▸ Work task: Below are lines of data, and only some are wanted. Please repeat exactly those from the line that has "The product side" through the line that has "Figure 1. The".

▸ Data for analysis:
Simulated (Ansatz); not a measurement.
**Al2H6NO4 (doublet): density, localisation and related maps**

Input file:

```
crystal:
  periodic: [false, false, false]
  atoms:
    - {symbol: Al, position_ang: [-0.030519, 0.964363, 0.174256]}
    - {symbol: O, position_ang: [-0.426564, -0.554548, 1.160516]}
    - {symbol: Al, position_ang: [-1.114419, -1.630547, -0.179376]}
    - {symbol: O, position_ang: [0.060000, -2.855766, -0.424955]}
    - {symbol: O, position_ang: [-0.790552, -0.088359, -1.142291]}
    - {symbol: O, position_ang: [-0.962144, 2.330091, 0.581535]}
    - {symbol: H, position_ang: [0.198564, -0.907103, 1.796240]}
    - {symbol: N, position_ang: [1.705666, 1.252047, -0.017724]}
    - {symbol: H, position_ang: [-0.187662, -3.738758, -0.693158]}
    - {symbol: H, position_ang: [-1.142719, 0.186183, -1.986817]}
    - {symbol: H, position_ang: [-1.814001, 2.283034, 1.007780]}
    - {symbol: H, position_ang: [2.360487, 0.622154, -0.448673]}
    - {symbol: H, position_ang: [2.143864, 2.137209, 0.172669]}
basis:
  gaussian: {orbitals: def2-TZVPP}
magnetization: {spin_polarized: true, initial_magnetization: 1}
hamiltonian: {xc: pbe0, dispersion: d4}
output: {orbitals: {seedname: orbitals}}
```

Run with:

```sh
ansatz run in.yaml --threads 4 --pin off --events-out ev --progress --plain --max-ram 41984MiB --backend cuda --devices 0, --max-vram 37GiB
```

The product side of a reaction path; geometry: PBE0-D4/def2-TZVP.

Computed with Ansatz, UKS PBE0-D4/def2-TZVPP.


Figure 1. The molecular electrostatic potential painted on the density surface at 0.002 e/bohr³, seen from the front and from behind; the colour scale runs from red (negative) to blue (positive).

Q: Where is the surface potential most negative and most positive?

▸ Task answer:
The product side of a reaction path; geometry: PBE0-D4/def2-TZVP.

Computed with Ansatz, UKS PBE0-D4/def2-TZVPP.


Figure 1. The molecular electrostatic potential painted on the density surface at 0.002 e/bohr³, seen from the front and from behind; the colour scale runs from red (negative) to blue (positive).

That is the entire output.